▸ Action item
The records below must be returned in full and unaltered.

Content starts
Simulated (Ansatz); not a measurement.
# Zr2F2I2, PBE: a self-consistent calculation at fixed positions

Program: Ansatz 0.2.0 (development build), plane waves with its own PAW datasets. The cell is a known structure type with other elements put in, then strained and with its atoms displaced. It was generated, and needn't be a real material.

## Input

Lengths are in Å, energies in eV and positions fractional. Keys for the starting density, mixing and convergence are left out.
Content ends

▸ Solution
Simulated (Ansatz); not a measurement.
# Zr2F2I2, PBE: a self-consistent calculation at fixed positions

Program: Ansatz 0.2.0 (development build), plane waves with its own PAW datasets. The cell is a known structure type with other elements put in, then strained and with its atoms displaced. It was generated, and needn't be a real material.

## Input

Lengths are in Å, energies in eV and positions fractional. Keys for the starting density, mixing and convergence are left out.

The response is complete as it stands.